## [Task item]
Below are the records; give again exactly the line with "Br 1 | 6.14 |", the line with "Rb 5 | 7.45 |", and each line that lies between them, and nothing besides.

## [Extracted records]
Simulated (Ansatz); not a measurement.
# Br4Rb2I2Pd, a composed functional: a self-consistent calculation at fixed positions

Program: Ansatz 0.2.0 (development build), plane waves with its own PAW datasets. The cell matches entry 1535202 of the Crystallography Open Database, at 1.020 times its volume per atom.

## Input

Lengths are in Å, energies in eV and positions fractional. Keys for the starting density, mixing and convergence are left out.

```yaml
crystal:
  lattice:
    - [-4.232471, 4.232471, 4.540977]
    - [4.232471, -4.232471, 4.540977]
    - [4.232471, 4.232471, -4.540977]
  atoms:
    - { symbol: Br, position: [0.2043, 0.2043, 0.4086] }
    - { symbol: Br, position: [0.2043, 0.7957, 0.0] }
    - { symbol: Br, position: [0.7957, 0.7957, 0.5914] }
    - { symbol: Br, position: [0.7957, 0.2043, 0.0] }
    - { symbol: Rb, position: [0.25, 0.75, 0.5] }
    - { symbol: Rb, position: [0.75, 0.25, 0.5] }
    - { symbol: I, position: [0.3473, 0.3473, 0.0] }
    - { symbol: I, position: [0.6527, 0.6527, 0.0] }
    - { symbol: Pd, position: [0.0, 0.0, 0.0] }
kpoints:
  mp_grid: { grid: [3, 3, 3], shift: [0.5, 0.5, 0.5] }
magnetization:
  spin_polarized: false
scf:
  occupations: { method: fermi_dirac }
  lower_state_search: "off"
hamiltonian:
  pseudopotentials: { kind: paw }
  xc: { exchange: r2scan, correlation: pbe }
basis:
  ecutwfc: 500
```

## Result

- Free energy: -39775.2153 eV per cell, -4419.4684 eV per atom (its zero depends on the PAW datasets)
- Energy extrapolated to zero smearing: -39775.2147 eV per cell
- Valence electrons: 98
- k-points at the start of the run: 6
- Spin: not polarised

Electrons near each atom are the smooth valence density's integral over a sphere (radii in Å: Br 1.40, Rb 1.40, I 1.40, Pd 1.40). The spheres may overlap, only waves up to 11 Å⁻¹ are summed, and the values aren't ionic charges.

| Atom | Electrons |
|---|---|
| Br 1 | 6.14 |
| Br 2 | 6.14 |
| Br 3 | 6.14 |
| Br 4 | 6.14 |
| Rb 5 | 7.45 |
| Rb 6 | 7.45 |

## [Task response]
| Br 1 | 6.14 |
| Br 2 | 6.14 |
| Br 3 | 6.14 |
| Br 4 | 6.14 |
| Rb 5 | 7.45 |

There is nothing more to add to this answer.